### Provided information
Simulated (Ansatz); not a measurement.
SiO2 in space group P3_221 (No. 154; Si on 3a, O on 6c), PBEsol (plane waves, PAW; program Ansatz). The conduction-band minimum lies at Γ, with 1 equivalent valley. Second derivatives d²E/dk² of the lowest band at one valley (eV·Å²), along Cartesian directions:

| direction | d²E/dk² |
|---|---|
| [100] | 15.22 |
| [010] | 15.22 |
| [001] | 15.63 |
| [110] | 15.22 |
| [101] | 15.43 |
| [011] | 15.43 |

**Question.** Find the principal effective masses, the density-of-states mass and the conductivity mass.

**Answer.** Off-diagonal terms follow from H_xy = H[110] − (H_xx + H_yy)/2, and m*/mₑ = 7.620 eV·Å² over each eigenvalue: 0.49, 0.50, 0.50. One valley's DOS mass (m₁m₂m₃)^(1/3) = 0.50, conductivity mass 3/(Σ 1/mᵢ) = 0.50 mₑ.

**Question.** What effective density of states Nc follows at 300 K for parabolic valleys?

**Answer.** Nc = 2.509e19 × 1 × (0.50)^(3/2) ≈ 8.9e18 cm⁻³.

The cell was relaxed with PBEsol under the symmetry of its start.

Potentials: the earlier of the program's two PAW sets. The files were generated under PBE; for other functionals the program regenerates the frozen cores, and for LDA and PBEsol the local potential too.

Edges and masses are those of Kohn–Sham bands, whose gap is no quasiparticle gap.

### Action item
For each line shown above, write an exact copy.

### Written answer
Simulated (Ansatz); not a measurement.
SiO2 in space group P3_221 (No. 154; Si on 3a, O on 6c), PBEsol (plane waves, PAW; program Ansatz). The conduction-band minimum lies at Γ, with 1 equivalent valley. Second derivatives d²E/dk² of the lowest band at one valley (eV·Å²), along Cartesian directions:

| direction | d²E/dk² |
|---|---|
| [100] | 15.22 |
| [010] | 15.22 |
| [001] | 15.63 |
| [110] | 15.22 |
| [101] | 15.43 |
| [011] | 15.43 |

**Question.** Find the principal effective masses, the density-of-states mass and the conductivity mass.

**Answer.** Off-diagonal terms follow from H_xy = H[110] − (H_xx + H_yy)/2, and m*/mₑ = 7.620 eV·Å² over each eigenvalue: 0.49, 0.50, 0.50. One valley's DOS mass (m₁m₂m₃)^(1/3) = 0.50, conductivity mass 3/(Σ 1/mᵢ) = 0.50 mₑ.

**Question.** What effective density of states Nc follows at 300 K for parabolic valleys?

**Answer.** Nc = 2.509e19 × 1 × (0.50)^(3/2) ≈ 8.9e18 cm⁻³.

The cell was relaxed with PBEsol under the symmetry of its start.

Potentials: the earlier of the program's two PAW sets. The files were generated under PBE; for other functionals the program regenerates the frozen cores, and for LDA and PBEsol the local potential too.

Edges and masses are those of Kohn–Sham bands, whose gap is no quasiparticle gap.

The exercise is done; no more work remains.